> **Action item**
Go through the entries below and print, exactly, the lines starting at the one with "3.514 | 6.614 |" and ending at the one with "Computed values are for the static lattice.", keeping both ends and no others.

> **Recorded information**
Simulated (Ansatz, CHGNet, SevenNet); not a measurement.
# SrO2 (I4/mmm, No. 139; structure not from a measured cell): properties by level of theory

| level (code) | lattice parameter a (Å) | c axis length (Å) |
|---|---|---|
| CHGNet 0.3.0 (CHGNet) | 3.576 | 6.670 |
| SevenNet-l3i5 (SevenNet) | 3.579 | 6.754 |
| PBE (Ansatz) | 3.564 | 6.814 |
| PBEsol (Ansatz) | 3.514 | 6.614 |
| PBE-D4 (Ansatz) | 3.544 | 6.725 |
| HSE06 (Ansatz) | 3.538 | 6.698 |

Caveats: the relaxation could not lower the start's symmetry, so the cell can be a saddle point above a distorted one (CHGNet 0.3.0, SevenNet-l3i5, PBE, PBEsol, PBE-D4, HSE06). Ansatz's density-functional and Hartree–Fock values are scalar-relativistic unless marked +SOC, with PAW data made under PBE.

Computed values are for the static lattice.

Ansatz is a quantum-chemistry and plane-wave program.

> **Exercise result**
| PBEsol (Ansatz) | 3.514 | 6.614 |
| PBE-D4 (Ansatz) | 3.544 | 6.725 |
| HSE06 (Ansatz) | 3.538 | 6.698 |

Caveats: the relaxation could not lower the start's symmetry, so the cell can be a saddle point above a distorted one (CHGNet 0.3.0, SevenNet-l3i5, PBE, PBEsol, PBE-D4, HSE06). Ansatz's density-functional and Hartree–Fock values are scalar-relativistic unless marked +SOC, with PAW data made under PBE.

Computed values are for the static lattice.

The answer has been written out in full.